- Brief: Lift out, unaltered, the lines of the material below between the line holding "# Charge redistribution in RbBr" and the line holding "Rb and Br are", counting both.

- Record extracts:

%%

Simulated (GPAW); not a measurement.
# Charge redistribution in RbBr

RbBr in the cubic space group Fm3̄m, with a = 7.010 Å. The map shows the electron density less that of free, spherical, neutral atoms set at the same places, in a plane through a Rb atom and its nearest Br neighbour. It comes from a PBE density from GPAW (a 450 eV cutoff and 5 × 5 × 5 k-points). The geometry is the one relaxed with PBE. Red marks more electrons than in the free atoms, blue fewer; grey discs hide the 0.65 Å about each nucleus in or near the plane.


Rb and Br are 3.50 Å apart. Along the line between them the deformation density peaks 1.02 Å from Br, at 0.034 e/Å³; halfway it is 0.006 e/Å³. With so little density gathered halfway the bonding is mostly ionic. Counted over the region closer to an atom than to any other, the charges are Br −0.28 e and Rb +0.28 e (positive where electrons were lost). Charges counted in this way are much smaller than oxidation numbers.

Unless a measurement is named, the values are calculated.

%%

- Task solution:
# Charge redistribution in RbBr

RbBr in the cubic space group Fm3̄m, with a = 7.010 Å. The map shows the electron density less that of free, spherical, neutral atoms set at the same places, in a plane through a Rb atom and its nearest Br neighbour. It comes from a PBE density from GPAW (a 450 eV cutoff and 5 × 5 × 5 k-points). The geometry is the one relaxed with PBE. Red marks more electrons than in the free atoms, blue fewer; grey discs hide the 0.65 Å about each nucleus in or near the plane.


Rb and Br are 3.50 Å apart. Along the line between them the deformation density peaks 1.02 Å from Br, at 0.034 e/Å³; halfway it is 0.006 e/Å³. With so little density gathered halfway the bonding is mostly ionic. Counted over the region closer to an atom than to any other, the charges are Br −0.28 e and Rb +0.28 e (positive where electrons were lost). Charges counted in this way are much smaller than oxidation numbers.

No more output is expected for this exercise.